=== Begin Enclosure ===

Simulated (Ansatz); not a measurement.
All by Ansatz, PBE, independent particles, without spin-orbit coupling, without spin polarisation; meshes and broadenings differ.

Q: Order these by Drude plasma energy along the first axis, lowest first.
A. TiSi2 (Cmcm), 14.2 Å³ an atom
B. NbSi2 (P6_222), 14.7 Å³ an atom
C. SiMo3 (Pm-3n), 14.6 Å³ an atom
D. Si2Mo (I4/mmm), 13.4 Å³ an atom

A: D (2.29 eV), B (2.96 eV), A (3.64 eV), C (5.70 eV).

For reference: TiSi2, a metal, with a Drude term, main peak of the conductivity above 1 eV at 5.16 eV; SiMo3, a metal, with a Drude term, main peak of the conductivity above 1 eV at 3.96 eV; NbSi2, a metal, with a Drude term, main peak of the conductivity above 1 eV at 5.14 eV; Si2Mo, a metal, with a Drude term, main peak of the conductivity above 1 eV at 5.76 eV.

=== End Enclosure ===

### Required action
A word-for-word copy of the entries, from the first line through the line containing "A: D (2.29 eV), B", is the whole answer.

### Your response
Simulated (Ansatz); not a measurement.
All by Ansatz, PBE, independent particles, without spin-orbit coupling, without spin polarisation; meshes and broadenings differ.

Q: Order these by Drude plasma energy along the first axis, lowest first.
A. TiSi2 (Cmcm), 14.2 Å³ an atom
B. NbSi2 (P6_222), 14.7 Å³ an atom
C. SiMo3 (Pm-3n), 14.6 Å³ an atom
D. Si2Mo (I4/mmm), 13.4 Å³ an atom

A: D (2.29 eV), B (2.96 eV), A (3.64 eV), C (5.70 eV).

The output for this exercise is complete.